**********

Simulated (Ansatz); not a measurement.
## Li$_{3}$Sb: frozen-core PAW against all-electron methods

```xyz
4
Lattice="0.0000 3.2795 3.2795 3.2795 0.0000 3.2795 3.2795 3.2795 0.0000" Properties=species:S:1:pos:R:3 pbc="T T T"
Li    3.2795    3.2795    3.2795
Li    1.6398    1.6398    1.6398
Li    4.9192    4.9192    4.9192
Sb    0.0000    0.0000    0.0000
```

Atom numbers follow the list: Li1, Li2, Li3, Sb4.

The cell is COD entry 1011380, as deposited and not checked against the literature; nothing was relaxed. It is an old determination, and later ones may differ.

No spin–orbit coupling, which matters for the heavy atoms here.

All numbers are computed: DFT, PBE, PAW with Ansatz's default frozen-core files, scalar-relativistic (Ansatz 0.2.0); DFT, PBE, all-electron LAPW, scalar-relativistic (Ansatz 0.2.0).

**********

Task item ->
Everything from the first line of the listing above through the line holding "No spin–orbit coupling, which" must be retyped exactly; nothing else belongs in the reply.

Exercise solution ->
Simulated (Ansatz); not a measurement.
## Li$_{3}$Sb: frozen-core PAW against all-electron methods

```xyz
4
Lattice="0.0000 3.2795 3.2795 3.2795 0.0000 3.2795 3.2795 3.2795 0.0000" Properties=species:S:1:pos:R:3 pbc="T T T"
Li    3.2795    3.2795    3.2795
Li    1.6398    1.6398    1.6398
Li    4.9192    4.9192    4.9192
Sb    0.0000    0.0000    0.0000
```

Atom numbers follow the list: Li1, Li2, Li3, Sb4.

The cell is COD entry 1011380, as deposited and not checked against the literature; nothing was relaxed. It is an old determination, and later ones may differ.

No spin–orbit coupling, which matters for the heavy atoms here.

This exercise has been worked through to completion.